_Action item_: Lines from the beginning of the data through the line containing "## Input of the first row" are to be copied exactly, with no other line included.

_Provided information_:
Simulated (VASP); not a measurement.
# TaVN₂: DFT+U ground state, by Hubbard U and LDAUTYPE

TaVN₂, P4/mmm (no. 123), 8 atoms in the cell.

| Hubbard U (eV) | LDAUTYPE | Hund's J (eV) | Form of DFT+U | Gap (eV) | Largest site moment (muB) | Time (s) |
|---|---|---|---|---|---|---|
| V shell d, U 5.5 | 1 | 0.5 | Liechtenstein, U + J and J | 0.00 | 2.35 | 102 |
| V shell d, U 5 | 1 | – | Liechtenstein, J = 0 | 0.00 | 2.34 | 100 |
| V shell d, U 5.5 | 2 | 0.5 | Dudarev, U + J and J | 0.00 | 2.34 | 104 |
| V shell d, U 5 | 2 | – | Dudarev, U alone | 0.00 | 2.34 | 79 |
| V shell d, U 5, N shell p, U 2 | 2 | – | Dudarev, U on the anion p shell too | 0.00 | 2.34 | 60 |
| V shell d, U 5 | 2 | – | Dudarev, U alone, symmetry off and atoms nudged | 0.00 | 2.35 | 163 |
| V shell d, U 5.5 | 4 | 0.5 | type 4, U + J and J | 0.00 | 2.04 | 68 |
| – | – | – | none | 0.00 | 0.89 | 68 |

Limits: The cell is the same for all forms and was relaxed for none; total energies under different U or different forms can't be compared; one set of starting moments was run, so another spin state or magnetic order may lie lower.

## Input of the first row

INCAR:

_Expected answer_:
Simulated (VASP); not a measurement.
# TaVN₂: DFT+U ground state, by Hubbard U and LDAUTYPE

TaVN₂, P4/mmm (no. 123), 8 atoms in the cell.

| Hubbard U (eV) | LDAUTYPE | Hund's J (eV) | Form of DFT+U | Gap (eV) | Largest site moment (muB) | Time (s) |
|---|---|---|---|---|---|---|
| V shell d, U 5.5 | 1 | 0.5 | Liechtenstein, U + J and J | 0.00 | 2.35 | 102 |
| V shell d, U 5 | 1 | – | Liechtenstein, J = 0 | 0.00 | 2.34 | 100 |
| V shell d, U 5.5 | 2 | 0.5 | Dudarev, U + J and J | 0.00 | 2.34 | 104 |
| V shell d, U 5 | 2 | – | Dudarev, U alone | 0.00 | 2.34 | 79 |
| V shell d, U 5, N shell p, U 2 | 2 | – | Dudarev, U on the anion p shell too | 0.00 | 2.34 | 60 |
| V shell d, U 5 | 2 | – | Dudarev, U alone, symmetry off and atoms nudged | 0.00 | 2.35 | 163 |
| V shell d, U 5.5 | 4 | 0.5 | type 4, U + J and J | 0.00 | 2.04 | 68 |
| – | – | – | none | 0.00 | 0.89 | 68 |

Limits: The cell is the same for all forms and was relaxed for none; total energies under different U or different forms can't be compared; one set of starting moments was run, so another spin state or magnetic order may lie lower.

## Input of the first row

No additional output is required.